- Work item
Write out the data below exactly, beginning with the first line and ending once the line that has "4 further runs" is written.

- Records shown
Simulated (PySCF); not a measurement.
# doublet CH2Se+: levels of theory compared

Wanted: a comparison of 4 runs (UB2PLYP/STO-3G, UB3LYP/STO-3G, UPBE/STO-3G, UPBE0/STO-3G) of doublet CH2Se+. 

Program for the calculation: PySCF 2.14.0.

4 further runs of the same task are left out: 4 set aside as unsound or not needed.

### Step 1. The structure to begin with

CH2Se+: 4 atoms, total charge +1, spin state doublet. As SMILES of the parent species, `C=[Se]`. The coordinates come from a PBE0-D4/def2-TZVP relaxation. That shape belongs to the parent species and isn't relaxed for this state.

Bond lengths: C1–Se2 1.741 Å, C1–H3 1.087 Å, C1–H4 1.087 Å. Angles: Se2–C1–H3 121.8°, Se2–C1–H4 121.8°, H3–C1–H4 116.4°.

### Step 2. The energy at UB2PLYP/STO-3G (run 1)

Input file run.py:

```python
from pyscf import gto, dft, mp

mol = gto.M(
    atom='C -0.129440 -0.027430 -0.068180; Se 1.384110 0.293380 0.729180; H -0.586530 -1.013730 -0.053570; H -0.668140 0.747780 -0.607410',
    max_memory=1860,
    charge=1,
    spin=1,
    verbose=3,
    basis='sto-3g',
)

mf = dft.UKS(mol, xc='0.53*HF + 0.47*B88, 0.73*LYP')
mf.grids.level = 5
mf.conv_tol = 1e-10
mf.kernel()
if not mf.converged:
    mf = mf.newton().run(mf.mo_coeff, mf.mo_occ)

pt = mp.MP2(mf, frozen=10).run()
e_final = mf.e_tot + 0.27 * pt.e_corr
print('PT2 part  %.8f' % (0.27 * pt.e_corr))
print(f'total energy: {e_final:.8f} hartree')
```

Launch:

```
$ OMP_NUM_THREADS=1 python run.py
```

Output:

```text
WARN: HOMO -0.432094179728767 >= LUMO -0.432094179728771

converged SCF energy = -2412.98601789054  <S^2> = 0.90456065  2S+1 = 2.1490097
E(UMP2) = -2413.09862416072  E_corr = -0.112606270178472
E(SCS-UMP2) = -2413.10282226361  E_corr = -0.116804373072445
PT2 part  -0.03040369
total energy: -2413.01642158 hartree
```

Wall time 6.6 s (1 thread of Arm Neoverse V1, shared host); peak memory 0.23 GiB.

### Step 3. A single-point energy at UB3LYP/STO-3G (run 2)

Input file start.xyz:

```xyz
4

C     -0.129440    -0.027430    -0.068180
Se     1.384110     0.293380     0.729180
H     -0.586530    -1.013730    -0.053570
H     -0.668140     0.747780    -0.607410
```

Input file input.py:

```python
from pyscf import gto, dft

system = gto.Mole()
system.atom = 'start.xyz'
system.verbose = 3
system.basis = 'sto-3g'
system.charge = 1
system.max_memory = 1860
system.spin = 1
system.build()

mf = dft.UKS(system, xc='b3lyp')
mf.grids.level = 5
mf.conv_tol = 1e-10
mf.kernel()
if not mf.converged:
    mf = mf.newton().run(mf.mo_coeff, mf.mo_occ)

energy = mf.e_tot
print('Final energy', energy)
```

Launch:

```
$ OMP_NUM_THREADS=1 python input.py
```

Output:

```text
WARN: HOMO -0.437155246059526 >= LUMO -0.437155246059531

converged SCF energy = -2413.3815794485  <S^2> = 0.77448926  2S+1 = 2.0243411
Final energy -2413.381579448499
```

- Response area
Simulated (PySCF); not a measurement.
# doublet CH2Se+: levels of theory compared

Wanted: a comparison of 4 runs (UB2PLYP/STO-3G, UB3LYP/STO-3G, UPBE/STO-3G, UPBE0/STO-3G) of doublet CH2Se+. 

Program for the calculation: PySCF 2.14.0.

4 further runs of the same task are left out: 4 set aside as unsound or not needed.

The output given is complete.